====== Given information
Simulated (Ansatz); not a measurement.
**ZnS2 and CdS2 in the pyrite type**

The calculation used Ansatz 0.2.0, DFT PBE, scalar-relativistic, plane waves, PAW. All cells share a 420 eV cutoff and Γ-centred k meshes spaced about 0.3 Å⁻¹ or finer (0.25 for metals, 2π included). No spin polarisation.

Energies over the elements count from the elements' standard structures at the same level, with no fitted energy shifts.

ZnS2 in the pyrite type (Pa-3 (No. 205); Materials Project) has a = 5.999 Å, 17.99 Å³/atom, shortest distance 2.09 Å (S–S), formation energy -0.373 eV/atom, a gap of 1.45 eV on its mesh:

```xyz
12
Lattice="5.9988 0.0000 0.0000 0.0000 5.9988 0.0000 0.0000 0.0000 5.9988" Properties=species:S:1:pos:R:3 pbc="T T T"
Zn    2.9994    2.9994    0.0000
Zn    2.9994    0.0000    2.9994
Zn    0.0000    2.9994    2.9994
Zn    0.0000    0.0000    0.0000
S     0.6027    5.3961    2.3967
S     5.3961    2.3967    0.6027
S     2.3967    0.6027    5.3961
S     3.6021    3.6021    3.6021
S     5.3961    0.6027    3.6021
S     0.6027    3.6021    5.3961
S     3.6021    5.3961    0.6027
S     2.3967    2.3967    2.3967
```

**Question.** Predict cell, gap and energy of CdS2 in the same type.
============

● Activity: The lines to retype, exactly and only, run from the first line of the material through the line with "The calculation used".

● Answer space:
Simulated (Ansatz); not a measurement.
**ZnS2 and CdS2 in the pyrite type**

The calculation used Ansatz 0.2.0, DFT PBE, scalar-relativistic, plane waves, PAW. All cells share a 420 eV cutoff and Γ-centred k meshes spaced about 0.3 Å⁻¹ or finer (0.25 for metals, 2π included). No spin polarisation.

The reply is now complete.